> **Given information**:
--

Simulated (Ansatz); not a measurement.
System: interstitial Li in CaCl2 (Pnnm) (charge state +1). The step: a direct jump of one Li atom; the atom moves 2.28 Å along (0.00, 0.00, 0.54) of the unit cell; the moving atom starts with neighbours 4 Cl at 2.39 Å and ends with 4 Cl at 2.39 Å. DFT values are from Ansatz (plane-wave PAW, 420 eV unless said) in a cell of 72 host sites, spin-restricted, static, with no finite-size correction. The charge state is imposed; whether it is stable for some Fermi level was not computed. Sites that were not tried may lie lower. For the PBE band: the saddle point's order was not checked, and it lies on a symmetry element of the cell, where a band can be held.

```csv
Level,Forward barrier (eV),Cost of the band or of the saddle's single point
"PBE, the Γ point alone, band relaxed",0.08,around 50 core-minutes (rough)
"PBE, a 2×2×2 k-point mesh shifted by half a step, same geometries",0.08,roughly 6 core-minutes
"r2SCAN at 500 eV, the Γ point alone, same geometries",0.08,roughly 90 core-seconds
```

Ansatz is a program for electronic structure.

--

> **Exercise**: Each line of the listing should be copied exactly, with none left out.

> **Written answer**:
Simulated (Ansatz); not a measurement.
System: interstitial Li in CaCl2 (Pnnm) (charge state +1). The step: a direct jump of one Li atom; the atom moves 2.28 Å along (0.00, 0.00, 0.54) of the unit cell; the moving atom starts with neighbours 4 Cl at 2.39 Å and ends with 4 Cl at 2.39 Å. DFT values are from Ansatz (plane-wave PAW, 420 eV unless said) in a cell of 72 host sites, spin-restricted, static, with no finite-size correction. The charge state is imposed; whether it is stable for some Fermi level was not computed. Sites that were not tried may lie lower. For the PBE band: the saddle point's order was not checked, and it lies on a symmetry element of the cell, where a band can be held.

```csv
Level,Forward barrier (eV),Cost of the band or of the saddle's single point
"PBE, the Γ point alone, band relaxed",0.08,around 50 core-minutes (rough)
"PBE, a 2×2×2 k-point mesh shifted by half a step, same geometries",0.08,roughly 6 core-minutes
"r2SCAN at 500 eV, the Γ point alone, same geometries",0.08,roughly 90 core-seconds
```

Ansatz is a program for electronic structure.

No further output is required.